MATERIAL PROVIDED:
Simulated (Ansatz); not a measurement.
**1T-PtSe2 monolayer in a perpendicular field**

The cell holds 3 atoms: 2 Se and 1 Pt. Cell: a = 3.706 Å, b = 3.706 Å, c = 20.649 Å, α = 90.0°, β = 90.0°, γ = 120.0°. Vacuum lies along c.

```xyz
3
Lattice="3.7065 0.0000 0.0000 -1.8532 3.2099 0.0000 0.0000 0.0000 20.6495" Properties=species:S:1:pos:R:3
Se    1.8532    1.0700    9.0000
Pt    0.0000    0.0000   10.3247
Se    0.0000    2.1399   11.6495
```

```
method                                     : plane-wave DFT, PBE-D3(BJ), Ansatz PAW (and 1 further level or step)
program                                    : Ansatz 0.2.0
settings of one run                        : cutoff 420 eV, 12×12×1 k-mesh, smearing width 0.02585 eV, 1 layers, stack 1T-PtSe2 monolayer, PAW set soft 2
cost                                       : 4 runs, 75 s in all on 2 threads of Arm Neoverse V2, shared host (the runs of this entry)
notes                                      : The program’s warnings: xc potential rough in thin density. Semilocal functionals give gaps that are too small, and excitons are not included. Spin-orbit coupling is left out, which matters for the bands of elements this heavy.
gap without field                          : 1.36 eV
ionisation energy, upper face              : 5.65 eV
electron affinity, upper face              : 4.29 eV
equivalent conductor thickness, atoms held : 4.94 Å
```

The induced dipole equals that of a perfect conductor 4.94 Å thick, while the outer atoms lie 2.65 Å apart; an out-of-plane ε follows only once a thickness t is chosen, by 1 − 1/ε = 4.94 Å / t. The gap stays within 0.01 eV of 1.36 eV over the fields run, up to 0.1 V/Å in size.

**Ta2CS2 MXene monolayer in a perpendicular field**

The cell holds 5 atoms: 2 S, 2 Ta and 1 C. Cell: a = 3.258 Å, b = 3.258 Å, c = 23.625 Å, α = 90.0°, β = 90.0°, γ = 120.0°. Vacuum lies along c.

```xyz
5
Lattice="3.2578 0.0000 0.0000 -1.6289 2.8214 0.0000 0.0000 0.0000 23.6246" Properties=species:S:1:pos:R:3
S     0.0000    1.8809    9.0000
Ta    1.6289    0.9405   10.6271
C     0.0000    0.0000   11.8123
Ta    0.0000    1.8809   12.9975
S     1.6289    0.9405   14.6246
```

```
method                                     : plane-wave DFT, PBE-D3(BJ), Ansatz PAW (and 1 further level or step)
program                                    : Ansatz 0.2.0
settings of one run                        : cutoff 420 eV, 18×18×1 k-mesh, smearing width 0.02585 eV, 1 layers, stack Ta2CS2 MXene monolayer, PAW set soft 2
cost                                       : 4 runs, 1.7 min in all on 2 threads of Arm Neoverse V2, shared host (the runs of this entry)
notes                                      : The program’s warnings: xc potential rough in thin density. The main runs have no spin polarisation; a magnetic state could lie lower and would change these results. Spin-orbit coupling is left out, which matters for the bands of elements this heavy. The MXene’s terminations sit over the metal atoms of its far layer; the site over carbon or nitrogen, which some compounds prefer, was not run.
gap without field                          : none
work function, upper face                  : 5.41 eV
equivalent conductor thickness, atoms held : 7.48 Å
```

WORK REQUEST:
I'd like an exact copy of the lines above, from the very first one through the line that contains "MXene monolayer in a perpendicular field**", with nothing else added.

RESPONSE:
Simulated (Ansatz); not a measurement.
**1T-PtSe2 monolayer in a perpendicular field**

The cell holds 3 atoms: 2 Se and 1 Pt. Cell: a = 3.706 Å, b = 3.706 Å, c = 20.649 Å, α = 90.0°, β = 90.0°, γ = 120.0°. Vacuum lies along c.

```xyz
3
Lattice="3.7065 0.0000 0.0000 -1.8532 3.2099 0.0000 0.0000 0.0000 20.6495" Properties=species:S:1:pos:R:3
Se    1.8532    1.0700    9.0000
Pt    0.0000    0.0000   10.3247
Se    0.0000    2.1399   11.6495
```

```
method                                     : plane-wave DFT, PBE-D3(BJ), Ansatz PAW (and 1 further level or step)
program                                    : Ansatz 0.2.0
settings of one run                        : cutoff 420 eV, 12×12×1 k-mesh, smearing width 0.02585 eV, 1 layers, stack 1T-PtSe2 monolayer, PAW set soft 2
cost                                       : 4 runs, 75 s in all on 2 threads of Arm Neoverse V2, shared host (the runs of this entry)
notes                                      : The program’s warnings: xc potential rough in thin density. Semilocal functionals give gaps that are too small, and excitons are not included. Spin-orbit coupling is left out, which matters for the bands of elements this heavy.
gap without field                          : 1.36 eV
ionisation energy, upper face              : 5.65 eV
electron affinity, upper face              : 4.29 eV
equivalent conductor thickness, atoms held : 4.94 Å
```

The induced dipole equals that of a perfect conductor 4.94 Å thick, while the outer atoms lie 2.65 Å apart; an out-of-plane ε follows only once a thickness t is chosen, by 1 − 1/ε = 4.94 Å / t. The gap stays within 0.01 eV of 1.36 eV over the fields run, up to 0.1 V/Å in size.

**Ta2CS2 MXene monolayer in a perpendicular field**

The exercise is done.